■ **Exercise**:
Your task is to quote the listing below exactly, beginning with its first line and ending on the line bearing "0.1 = 0.060769.".

=== Section Start ===
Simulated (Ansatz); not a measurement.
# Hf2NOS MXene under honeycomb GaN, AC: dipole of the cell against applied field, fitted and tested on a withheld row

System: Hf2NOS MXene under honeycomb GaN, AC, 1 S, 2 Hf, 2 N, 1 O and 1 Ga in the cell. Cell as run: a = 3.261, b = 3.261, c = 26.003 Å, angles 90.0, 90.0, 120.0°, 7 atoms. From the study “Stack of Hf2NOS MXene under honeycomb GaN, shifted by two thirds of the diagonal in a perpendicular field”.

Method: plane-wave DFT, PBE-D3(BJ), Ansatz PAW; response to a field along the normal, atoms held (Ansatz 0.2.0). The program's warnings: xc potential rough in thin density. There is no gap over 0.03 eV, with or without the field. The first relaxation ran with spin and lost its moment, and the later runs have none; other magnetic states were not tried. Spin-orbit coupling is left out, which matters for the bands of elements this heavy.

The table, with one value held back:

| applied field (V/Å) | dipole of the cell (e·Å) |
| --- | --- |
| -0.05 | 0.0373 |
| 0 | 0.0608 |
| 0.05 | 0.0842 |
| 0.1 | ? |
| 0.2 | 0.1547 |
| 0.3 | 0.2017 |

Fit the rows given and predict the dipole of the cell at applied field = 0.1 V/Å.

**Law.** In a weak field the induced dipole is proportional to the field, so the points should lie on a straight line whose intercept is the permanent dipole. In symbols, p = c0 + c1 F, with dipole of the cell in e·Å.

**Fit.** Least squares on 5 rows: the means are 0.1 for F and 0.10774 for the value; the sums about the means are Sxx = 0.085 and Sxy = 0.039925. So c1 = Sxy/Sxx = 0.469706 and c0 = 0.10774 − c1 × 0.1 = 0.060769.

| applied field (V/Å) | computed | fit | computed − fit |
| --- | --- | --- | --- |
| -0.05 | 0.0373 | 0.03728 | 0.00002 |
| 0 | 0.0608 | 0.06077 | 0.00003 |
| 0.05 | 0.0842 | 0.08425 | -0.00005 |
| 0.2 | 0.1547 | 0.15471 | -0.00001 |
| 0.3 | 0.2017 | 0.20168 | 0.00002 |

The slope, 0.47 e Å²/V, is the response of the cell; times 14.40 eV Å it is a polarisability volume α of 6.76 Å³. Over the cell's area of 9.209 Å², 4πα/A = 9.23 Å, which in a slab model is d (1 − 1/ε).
=== Section End ===

■ **Reply**:
Simulated (Ansatz); not a measurement.
# Hf2NOS MXene under honeycomb GaN, AC: dipole of the cell against applied field, fitted and tested on a withheld row

System: Hf2NOS MXene under honeycomb GaN, AC, 1 S, 2 Hf, 2 N, 1 O and 1 Ga in the cell. Cell as run: a = 3.261, b = 3.261, c = 26.003 Å, angles 90.0, 90.0, 120.0°, 7 atoms. From the study “Stack of Hf2NOS MXene under honeycomb GaN, shifted by two thirds of the diagonal in a perpendicular field”.

Method: plane-wave DFT, PBE-D3(BJ), Ansatz PAW; response to a field along the normal, atoms held (Ansatz 0.2.0). The program's warnings: xc potential rough in thin density. There is no gap over 0.03 eV, with or without the field. The first relaxation ran with spin and lost its moment, and the later runs have none; other magnetic states were not tried. Spin-orbit coupling is left out, which matters for the bands of elements this heavy.

The table, with one value held back:

| applied field (V/Å) | dipole of the cell (e·Å) |
| --- | --- |
| -0.05 | 0.0373 |
| 0 | 0.0608 |
| 0.05 | 0.0842 |
| 0.1 | ? |
| 0.2 | 0.1547 |
| 0.3 | 0.2017 |

Fit the rows given and predict the dipole of the cell at applied field = 0.1 V/Å.

**Law.** In a weak field the induced dipole is proportional to the field, so the points should lie on a straight line whose intercept is the permanent dipole. In symbols, p = c0 + c1 F, with dipole of the cell in e·Å.

**Fit.** Least squares on 5 rows: the means are 0.1 for F and 0.10774 for the value; the sums about the means are Sxx = 0.085 and Sxy = 0.039925. So c1 = Sxy/Sxx = 0.469706 and c0 = 0.10774 − c1 × 0.1 = 0.060769.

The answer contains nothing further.